== Exercise data ==

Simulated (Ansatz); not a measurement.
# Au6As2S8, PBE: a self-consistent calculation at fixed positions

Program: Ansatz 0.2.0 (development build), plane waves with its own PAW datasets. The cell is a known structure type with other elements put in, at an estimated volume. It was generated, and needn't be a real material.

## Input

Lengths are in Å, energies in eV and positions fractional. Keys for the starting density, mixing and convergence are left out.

===

■ Task item
Lines after the one containing "# Au6As2S8, PBE: a" are not part of the task. Output the entries exactly from their first line through that one.

■ Solution
Simulated (Ansatz); not a measurement.
# Au6As2S8, PBE: a self-consistent calculation at fixed positions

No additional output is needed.